• **Action item**
Copy exactly the lines of the material below that run from the one containing "In this model" through the one containing "D. Li₇Cr₃W₂O₁₆". Copy no other lines.

• **Data for analysis**
▽
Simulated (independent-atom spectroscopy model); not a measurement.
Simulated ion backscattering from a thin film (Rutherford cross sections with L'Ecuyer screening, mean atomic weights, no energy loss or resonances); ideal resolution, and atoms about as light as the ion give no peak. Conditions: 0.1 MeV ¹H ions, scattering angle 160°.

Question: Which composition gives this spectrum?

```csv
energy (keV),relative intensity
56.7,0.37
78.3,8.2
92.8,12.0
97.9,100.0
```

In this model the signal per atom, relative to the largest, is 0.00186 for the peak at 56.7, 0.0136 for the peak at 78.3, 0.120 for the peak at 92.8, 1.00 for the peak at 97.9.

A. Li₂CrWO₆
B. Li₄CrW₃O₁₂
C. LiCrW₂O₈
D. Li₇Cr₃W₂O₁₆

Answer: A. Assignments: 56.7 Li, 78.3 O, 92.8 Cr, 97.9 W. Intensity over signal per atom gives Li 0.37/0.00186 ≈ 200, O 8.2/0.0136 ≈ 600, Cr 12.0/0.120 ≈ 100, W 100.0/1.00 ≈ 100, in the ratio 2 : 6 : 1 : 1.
△

• **Written reply**
In this model the signal per atom, relative to the largest, is 0.00186 for the peak at 56.7, 0.0136 for the peak at 78.3, 0.120 for the peak at 92.8, 1.00 for the peak at 97.9.

A. Li₂CrWO₆
B. Li₄CrW₃O₁₂
C. LiCrW₂O₈
D. Li₇Cr₃W₂O₁₆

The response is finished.